WORK INSTRUCTION: As the answer, set down the lines below from the one containing "Solution. A. Xx" through the one containing "The cell comes", exactly and inclusively, and no others.

_____
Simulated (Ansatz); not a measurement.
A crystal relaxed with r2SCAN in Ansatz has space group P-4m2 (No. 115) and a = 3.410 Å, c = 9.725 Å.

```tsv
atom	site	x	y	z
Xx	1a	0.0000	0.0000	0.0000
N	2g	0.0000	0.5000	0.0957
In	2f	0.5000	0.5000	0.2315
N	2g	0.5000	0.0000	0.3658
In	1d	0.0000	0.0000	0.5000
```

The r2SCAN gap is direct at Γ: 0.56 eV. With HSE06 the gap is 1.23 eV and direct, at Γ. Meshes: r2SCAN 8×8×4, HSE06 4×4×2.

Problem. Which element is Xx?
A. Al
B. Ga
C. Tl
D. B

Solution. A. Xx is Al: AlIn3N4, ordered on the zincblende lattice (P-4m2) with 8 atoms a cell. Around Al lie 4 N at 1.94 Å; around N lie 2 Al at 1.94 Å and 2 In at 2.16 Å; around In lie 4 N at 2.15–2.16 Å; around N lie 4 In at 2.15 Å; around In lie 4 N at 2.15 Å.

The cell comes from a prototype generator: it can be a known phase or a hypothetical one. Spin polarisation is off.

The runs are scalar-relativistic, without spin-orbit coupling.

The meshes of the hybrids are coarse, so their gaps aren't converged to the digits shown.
_____

TASK ANSWER:
Solution. A. Xx is Al: AlIn3N4, ordered on the zincblende lattice (P-4m2) with 8 atoms a cell. Around Al lie 4 N at 1.94 Å; around N lie 2 Al at 1.94 Å and 2 In at 2.16 Å; around In lie 4 N at 2.15–2.16 Å; around N lie 4 In at 2.15 Å; around In lie 4 N at 2.15 Å.

The cell comes from a prototype generator: it can be a known phase or a hypothetical one. Spin polarisation is off.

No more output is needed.